> Required action: Could you write out the lines below exactly, beginning with the first and finishing with the one that contains "Question: Write the"?

━━ Supplied material

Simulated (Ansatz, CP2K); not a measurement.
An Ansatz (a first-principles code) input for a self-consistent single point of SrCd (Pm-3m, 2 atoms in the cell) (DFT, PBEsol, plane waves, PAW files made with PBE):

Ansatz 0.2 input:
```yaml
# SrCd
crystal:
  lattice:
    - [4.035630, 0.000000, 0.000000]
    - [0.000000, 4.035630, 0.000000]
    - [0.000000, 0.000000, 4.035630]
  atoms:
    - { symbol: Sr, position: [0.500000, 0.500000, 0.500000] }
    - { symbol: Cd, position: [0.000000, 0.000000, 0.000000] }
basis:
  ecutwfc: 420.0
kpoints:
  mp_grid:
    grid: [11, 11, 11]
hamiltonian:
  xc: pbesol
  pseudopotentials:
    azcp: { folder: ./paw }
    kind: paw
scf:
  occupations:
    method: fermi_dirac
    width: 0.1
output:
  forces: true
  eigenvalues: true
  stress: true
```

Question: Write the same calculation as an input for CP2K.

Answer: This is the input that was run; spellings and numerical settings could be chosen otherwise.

━━━━

> Task result:
Simulated (Ansatz, CP2K); not a measurement.
An Ansatz (a first-principles code) input for a self-consistent single point of SrCd (Pm-3m, 2 atoms in the cell) (DFT, PBEsol, plane waves, PAW files made with PBE):

Ansatz 0.2 input:
```yaml
# SrCd
crystal:
  lattice:
    - [4.035630, 0.000000, 0.000000]
    - [0.000000, 4.035630, 0.000000]
    - [0.000000, 0.000000, 4.035630]
  atoms:
    - { symbol: Sr, position: [0.500000, 0.500000, 0.500000] }
    - { symbol: Cd, position: [0.000000, 0.000000, 0.000000] }
basis:
  ecutwfc: 420.0
kpoints:
  mp_grid:
    grid: [11, 11, 11]
hamiltonian:
  xc: pbesol
  pseudopotentials:
    azcp: { folder: ./paw }
    kind: paw
scf:
  occupations:
    method: fermi_dirac
    width: 0.1
output:
  forces: true
  eigenvalues: true
  stress: true
```

Question: Write the same calculation as an input for CP2K.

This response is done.